### Work task:
Only the lines from the start of the material through the line containing "19 atoms, charge" are to be extracted, exactly as they appear.

### Records shown:
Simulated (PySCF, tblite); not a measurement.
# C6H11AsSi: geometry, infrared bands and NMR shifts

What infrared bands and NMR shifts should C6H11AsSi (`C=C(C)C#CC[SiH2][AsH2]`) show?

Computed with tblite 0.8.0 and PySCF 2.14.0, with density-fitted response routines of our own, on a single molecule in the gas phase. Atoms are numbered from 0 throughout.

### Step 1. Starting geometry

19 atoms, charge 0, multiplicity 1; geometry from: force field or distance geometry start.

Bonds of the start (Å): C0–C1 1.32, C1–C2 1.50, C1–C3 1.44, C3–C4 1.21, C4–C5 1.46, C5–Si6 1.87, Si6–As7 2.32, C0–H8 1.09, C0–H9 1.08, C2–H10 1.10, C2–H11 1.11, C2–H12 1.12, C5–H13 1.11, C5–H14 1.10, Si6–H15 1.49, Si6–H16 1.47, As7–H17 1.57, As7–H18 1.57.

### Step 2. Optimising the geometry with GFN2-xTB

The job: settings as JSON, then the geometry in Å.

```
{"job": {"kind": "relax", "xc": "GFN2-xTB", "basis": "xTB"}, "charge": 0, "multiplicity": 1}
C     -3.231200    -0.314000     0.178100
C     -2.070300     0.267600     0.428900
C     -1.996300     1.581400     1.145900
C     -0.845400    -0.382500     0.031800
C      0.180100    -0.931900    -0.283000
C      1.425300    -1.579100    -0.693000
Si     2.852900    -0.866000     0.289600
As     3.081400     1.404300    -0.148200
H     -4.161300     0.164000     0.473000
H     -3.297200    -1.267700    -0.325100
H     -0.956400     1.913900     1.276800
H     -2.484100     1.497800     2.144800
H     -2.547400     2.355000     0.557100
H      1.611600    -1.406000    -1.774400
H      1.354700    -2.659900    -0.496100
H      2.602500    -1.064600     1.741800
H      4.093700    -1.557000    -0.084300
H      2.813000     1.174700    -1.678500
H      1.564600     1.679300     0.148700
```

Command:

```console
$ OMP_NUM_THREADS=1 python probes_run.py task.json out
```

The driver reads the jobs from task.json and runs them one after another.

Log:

### Problem solution:
Simulated (PySCF, tblite); not a measurement.
# C6H11AsSi: geometry, infrared bands and NMR shifts

What infrared bands and NMR shifts should C6H11AsSi (`C=C(C)C#CC[SiH2][AsH2]`) show?

Computed with tblite 0.8.0 and PySCF 2.14.0, with density-fitted response routines of our own, on a single molecule in the gas phase. Atoms are numbered from 0 throughout.

### Step 1. Starting geometry

19 atoms, charge 0, multiplicity 1; geometry from: force field or distance geometry start.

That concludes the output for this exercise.